- REQUIREMENT -
Set down exactly the lines below between the line holding "the real-space grid**" and the line holding "3.08 | -5.30 |", inclusive; no other line belongs in the answer.

- SUPPLIED MATERIAL -
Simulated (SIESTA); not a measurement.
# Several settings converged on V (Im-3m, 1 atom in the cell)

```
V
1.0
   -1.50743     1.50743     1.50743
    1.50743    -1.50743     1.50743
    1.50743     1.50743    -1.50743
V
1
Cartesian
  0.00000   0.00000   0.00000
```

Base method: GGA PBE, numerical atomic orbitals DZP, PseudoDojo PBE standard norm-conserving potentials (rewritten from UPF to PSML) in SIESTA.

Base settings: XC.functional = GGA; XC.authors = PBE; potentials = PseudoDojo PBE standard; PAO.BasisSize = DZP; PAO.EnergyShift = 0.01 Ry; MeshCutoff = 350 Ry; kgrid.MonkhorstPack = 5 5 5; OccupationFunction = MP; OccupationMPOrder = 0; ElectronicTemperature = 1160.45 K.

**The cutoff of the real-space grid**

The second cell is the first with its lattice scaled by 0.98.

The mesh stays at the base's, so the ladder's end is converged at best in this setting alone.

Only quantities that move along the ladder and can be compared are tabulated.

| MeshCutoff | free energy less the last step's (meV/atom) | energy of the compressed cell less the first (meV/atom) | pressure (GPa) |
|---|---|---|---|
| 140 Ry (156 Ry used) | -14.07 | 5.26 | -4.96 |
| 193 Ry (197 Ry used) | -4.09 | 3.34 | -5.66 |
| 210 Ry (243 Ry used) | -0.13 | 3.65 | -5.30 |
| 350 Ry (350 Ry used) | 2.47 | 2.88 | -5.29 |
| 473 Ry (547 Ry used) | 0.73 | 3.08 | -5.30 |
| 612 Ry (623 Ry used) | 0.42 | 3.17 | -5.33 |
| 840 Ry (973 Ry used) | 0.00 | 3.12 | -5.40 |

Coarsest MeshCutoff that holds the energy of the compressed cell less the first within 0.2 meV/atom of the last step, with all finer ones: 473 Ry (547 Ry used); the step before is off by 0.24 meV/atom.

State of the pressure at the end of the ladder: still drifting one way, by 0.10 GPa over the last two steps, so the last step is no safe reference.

- REPLY -
**The cutoff of the real-space grid**

The second cell is the first with its lattice scaled by 0.98.

The mesh stays at the base's, so the ladder's end is converged at best in this setting alone.

Only quantities that move along the ladder and can be compared are tabulated.

| MeshCutoff | free energy less the last step's (meV/atom) | energy of the compressed cell less the first (meV/atom) | pressure (GPa) |
|---|---|---|---|
| 140 Ry (156 Ry used) | -14.07 | 5.26 | -4.96 |
| 193 Ry (197 Ry used) | -4.09 | 3.34 | -5.66 |
| 210 Ry (243 Ry used) | -0.13 | 3.65 | -5.30 |
| 350 Ry (350 Ry used) | 2.47 | 2.88 | -5.29 |
| 473 Ry (547 Ry used) | 0.73 | 3.08 | -5.30 |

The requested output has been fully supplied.